> [Work instruction] Return exactly those lines of the material below that fall between the line holding "One structure in" and the line holding "5.89 | 26 Ha |", inclusive.

> [Source material]
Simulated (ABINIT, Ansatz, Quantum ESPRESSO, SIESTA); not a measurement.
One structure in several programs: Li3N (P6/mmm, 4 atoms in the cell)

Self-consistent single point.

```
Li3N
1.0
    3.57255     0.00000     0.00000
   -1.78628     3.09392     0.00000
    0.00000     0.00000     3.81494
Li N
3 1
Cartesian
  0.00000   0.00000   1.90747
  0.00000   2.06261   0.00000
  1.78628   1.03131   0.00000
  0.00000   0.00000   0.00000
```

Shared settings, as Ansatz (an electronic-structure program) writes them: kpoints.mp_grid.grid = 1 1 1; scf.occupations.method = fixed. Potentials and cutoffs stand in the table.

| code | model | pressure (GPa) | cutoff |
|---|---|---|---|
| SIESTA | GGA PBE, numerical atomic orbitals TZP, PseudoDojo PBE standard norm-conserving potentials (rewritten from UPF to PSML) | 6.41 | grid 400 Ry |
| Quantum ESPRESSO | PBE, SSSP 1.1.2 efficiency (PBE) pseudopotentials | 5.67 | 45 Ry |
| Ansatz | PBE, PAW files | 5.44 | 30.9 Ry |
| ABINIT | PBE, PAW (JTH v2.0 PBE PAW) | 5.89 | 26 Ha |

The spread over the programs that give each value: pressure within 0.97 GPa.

> [Task result]
One structure in several programs: Li3N (P6/mmm, 4 atoms in the cell)

Self-consistent single point.

```
Li3N
1.0
    3.57255     0.00000     0.00000
   -1.78628     3.09392     0.00000
    0.00000     0.00000     3.81494
Li N
3 1
Cartesian
  0.00000   0.00000   1.90747
  0.00000   2.06261   0.00000
  1.78628   1.03131   0.00000
  0.00000   0.00000   0.00000
```

Shared settings, as Ansatz (an electronic-structure program) writes them: kpoints.mp_grid.grid = 1 1 1; scf.occupations.method = fixed. Potentials and cutoffs stand in the table.

| code | model | pressure (GPa) | cutoff |
|---|---|---|---|
| SIESTA | GGA PBE, numerical atomic orbitals TZP, PseudoDojo PBE standard norm-conserving potentials (rewritten from UPF to PSML) | 6.41 | grid 400 Ry |
| Quantum ESPRESSO | PBE, SSSP 1.1.2 efficiency (PBE) pseudopotentials | 5.67 | 45 Ry |
| Ansatz | PBE, PAW files | 5.44 | 30.9 Ry |
| ABINIT | PBE, PAW (JTH v2.0 PBE PAW) | 5.89 | 26 Ha |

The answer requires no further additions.